DATASET:
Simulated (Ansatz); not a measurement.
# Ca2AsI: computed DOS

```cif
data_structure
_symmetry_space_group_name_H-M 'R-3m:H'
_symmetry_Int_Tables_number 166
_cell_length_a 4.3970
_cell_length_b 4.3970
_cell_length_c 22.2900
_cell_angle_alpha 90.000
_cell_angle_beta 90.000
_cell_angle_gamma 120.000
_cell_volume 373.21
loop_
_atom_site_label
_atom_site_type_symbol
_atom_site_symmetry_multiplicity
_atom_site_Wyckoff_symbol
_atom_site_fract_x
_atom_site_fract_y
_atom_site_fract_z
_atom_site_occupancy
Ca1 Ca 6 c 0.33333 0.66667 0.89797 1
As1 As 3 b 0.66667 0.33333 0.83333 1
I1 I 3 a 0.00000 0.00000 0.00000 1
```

TASK ITEM: The entries above must be output exactly, with every line preserved.

YOUR RESPONSE:
Simulated (Ansatz); not a measurement.
# Ca2AsI: computed DOS

```cif
data_structure
_symmetry_space_group_name_H-M 'R-3m:H'
_symmetry_Int_Tables_number 166
_cell_length_a 4.3970
_cell_length_b 4.3970
_cell_length_c 22.2900
_cell_angle_alpha 90.000
_cell_angle_beta 90.000
_cell_angle_gamma 120.000
_cell_volume 373.21
loop_
_atom_site_label
_atom_site_type_symbol
_atom_site_symmetry_multiplicity
_atom_site_Wyckoff_symbol
_atom_site_fract_x
_atom_site_fract_y
_atom_site_fract_z
_atom_site_occupancy
Ca1 Ca 6 c 0.33333 0.66667 0.89797 1
As1 As 3 b 0.66667 0.33333 0.83333 1
I1 I 3 a 0.00000 0.00000 0.00000 1
```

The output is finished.